### Required action
How does the data below read from its first line through the line containing "3. Indirect, 0.58"? Print those lines exactly.

### Records provided
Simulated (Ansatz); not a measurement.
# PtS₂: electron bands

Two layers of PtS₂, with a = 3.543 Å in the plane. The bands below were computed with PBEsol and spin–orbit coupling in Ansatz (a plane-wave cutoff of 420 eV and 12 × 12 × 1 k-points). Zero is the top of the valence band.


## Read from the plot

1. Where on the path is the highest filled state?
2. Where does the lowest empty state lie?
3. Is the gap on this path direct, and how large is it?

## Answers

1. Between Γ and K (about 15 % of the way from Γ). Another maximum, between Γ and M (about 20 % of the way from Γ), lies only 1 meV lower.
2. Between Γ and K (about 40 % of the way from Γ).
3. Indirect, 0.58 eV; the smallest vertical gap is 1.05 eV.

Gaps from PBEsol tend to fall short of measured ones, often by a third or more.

### Answer space
Simulated (Ansatz); not a measurement.
# PtS₂: electron bands

Two layers of PtS₂, with a = 3.543 Å in the plane. The bands below were computed with PBEsol and spin–orbit coupling in Ansatz (a plane-wave cutoff of 420 eV and 12 × 12 × 1 k-points). Zero is the top of the valence band.


## Read from the plot

1. Where on the path is the highest filled state?
2. Where does the lowest empty state lie?
3. Is the gap on this path direct, and how large is it?

## Answers

1. Between Γ and K (about 15 % of the way from Γ). Another maximum, between Γ and M (about 20 % of the way from Γ), lies only 1 meV lower.
2. Between Γ and K (about 40 % of the way from Γ).
3. Indirect, 0.58 eV; the smallest vertical gap is 1.05 eV.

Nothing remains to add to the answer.